┌──

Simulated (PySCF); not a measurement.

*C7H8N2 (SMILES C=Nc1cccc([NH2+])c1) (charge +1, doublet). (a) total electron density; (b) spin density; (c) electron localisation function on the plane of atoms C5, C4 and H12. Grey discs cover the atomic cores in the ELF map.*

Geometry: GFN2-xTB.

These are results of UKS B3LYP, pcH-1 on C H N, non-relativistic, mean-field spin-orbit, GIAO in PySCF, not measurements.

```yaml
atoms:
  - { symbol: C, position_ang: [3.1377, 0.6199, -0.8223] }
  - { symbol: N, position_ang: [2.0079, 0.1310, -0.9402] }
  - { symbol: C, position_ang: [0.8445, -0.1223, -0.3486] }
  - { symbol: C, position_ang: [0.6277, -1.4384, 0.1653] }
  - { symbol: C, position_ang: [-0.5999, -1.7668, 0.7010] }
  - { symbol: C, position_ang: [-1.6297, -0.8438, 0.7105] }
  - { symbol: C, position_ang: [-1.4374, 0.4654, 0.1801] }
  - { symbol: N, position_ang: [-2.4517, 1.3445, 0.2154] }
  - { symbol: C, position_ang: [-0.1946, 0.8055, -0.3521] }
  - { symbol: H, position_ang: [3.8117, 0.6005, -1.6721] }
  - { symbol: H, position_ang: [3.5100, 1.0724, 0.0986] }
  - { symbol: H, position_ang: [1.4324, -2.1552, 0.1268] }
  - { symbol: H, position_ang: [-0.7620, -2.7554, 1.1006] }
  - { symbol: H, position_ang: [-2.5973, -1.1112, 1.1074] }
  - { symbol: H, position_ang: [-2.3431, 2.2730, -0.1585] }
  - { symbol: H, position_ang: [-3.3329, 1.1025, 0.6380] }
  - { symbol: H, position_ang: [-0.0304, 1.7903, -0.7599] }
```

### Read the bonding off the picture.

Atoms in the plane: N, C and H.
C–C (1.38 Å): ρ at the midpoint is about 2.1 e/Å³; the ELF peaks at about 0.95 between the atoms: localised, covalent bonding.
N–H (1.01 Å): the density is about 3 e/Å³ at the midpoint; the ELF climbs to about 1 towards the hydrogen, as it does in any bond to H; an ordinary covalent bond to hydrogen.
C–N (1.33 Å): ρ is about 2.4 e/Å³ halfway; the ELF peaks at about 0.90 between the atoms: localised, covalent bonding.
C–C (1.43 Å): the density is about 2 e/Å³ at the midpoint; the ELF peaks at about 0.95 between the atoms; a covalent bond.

└──

All that should be written out is the stretch of lines above between the one holding "Atoms in the plane: N, C and H." and the one holding "N–H (1.01 Å): the", inclusive, exactly as given.

Atoms in the plane: N, C and H.
C–C (1.38 Å): ρ at the midpoint is about 2.1 e/Å³; the ELF peaks at about 0.95 between the atoms: localised, covalent bonding.
N–H (1.01 Å): the density is about 3 e/Å³ at the midpoint; the ELF climbs to about 1 towards the hydrogen, as it does in any bond to H; an ordinary covalent bond to hydrogen.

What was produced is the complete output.